# Work request:
Return all of the entries, keeping every word and mark as it is.

Given information Start Marker
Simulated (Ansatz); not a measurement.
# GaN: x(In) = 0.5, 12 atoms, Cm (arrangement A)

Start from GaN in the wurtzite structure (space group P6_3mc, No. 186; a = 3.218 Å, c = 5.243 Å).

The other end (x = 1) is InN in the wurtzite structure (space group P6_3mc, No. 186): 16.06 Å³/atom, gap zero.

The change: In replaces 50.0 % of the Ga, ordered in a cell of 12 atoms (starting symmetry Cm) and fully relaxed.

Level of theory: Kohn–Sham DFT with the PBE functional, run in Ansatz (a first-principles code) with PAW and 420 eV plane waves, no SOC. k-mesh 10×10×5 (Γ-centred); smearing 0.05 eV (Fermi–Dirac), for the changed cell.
Given information End Marker

# Written reply:
Simulated (Ansatz); not a measurement.
# GaN: x(In) = 0.5, 12 atoms, Cm (arrangement A)

Start from GaN in the wurtzite structure (space group P6_3mc, No. 186; a = 3.218 Å, c = 5.243 Å).

The other end (x = 1) is InN in the wurtzite structure (space group P6_3mc, No. 186): 16.06 Å³/atom, gap zero.

The change: In replaces 50.0 % of the Ga, ordered in a cell of 12 atoms (starting symmetry Cm) and fully relaxed.

Level of theory: Kohn–Sham DFT with the PBE functional, run in Ansatz (a first-principles code) with PAW and 420 eV plane waves, no SOC. k-mesh 10×10×5 (Γ-centred); smearing 0.05 eV (Fermi–Dirac), for the changed cell.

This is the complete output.